== == ==

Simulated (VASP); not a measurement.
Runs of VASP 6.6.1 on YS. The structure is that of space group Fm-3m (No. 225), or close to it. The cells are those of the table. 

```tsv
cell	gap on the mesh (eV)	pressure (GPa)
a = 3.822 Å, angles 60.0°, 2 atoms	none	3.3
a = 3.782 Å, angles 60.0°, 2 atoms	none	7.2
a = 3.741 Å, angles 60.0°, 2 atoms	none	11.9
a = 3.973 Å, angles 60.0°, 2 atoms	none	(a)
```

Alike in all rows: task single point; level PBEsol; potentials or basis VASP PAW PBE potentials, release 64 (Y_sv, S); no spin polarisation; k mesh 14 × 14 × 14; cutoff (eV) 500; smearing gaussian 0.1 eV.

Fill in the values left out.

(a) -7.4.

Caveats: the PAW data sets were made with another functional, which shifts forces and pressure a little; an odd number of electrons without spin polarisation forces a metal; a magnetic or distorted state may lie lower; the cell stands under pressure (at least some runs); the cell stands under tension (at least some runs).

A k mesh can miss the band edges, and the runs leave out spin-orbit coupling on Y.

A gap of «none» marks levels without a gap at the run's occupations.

== == ==

[ACTIVITY]: Above are the entries. Quote exactly the lines from the one bearing "Alike in all" through the one bearing "A k mesh can".

[WRITTEN SOLUTION]:
Alike in all rows: task single point; level PBEsol; potentials or basis VASP PAW PBE potentials, release 64 (Y_sv, S); no spin polarisation; k mesh 14 × 14 × 14; cutoff (eV) 500; smearing gaussian 0.1 eV.

Fill in the values left out.

(a) -7.4.

Caveats: the PAW data sets were made with another functional, which shifts forces and pressure a little; an odd number of electrons without spin polarisation forces a metal; a magnetic or distorted state may lie lower; the cell stands under pressure (at least some runs); the cell stands under tension (at least some runs).

A k mesh can miss the band edges, and the runs leave out spin-orbit coupling on Y.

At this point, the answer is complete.